- Work instruction: Transcribe the listing in full. Keep every line exactly as it stands.

+-------+
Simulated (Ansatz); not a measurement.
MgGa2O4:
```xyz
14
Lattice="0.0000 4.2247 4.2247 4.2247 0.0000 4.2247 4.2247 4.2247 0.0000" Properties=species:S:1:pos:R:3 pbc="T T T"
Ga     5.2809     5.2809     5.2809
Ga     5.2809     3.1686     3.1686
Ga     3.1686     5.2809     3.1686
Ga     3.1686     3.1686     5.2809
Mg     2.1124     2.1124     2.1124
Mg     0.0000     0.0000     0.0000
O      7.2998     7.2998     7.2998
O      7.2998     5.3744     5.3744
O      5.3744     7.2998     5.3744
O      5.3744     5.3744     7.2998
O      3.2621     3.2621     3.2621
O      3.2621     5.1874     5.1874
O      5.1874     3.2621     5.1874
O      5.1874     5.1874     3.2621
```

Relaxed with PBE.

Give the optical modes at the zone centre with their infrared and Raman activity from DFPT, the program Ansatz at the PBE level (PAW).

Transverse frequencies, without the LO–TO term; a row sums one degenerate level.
+-------+

- Reply:
Simulated (Ansatz); not a measurement.
MgGa2O4:
```xyz
14
Lattice="0.0000 4.2247 4.2247 4.2247 0.0000 4.2247 4.2247 4.2247 0.0000" Properties=species:S:1:pos:R:3 pbc="T T T"
Ga     5.2809     5.2809     5.2809
Ga     5.2809     3.1686     3.1686
Ga     3.1686     5.2809     3.1686
Ga     3.1686     3.1686     5.2809
Mg     2.1124     2.1124     2.1124
Mg     0.0000     0.0000     0.0000
O      7.2998     7.2998     7.2998
O      7.2998     5.3744     5.3744
O      5.3744     7.2998     5.3744
O      5.3744     5.3744     7.2998
O      3.2621     3.2621     3.2621
O      3.2621     5.1874     5.1874
O      5.1874     3.2621     5.1874
O      5.1874     5.1874     3.2621
```

Relaxed with PBE.

Give the optical modes at the zone centre with their infrared and Raman activity from DFPT, the program Ansatz at the PBE level (PAW).

Transverse frequencies, without the LO–TO term; a row sums one degenerate level.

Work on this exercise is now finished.